Brief
Look at the entries below and restate word for word the lines from the first through the one that has "Computing time: very roughly 90 core-seconds.".

Segment Open
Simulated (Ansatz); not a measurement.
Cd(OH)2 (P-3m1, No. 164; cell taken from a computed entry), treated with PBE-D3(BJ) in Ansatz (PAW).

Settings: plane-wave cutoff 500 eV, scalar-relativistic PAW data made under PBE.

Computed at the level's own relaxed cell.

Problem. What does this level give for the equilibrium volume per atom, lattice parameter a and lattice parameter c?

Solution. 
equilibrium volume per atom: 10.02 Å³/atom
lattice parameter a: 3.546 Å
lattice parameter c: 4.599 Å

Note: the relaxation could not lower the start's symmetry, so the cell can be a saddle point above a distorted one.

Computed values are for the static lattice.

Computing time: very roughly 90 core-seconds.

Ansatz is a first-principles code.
Segment Closed

Written answer
Simulated (Ansatz); not a measurement.
Cd(OH)2 (P-3m1, No. 164; cell taken from a computed entry), treated with PBE-D3(BJ) in Ansatz (PAW).

Settings: plane-wave cutoff 500 eV, scalar-relativistic PAW data made under PBE.

Computed at the level's own relaxed cell.

Problem. What does this level give for the equilibrium volume per atom, lattice parameter a and lattice parameter c?

Solution. 
equilibrium volume per atom: 10.02 Å³/atom
lattice parameter a: 3.546 Å
lattice parameter c: 4.599 Å

Note: the relaxation could not lower the start's symmetry, so the cell can be a saddle point above a distorted one.

Computed values are for the static lattice.

Computing time: very roughly 90 core-seconds.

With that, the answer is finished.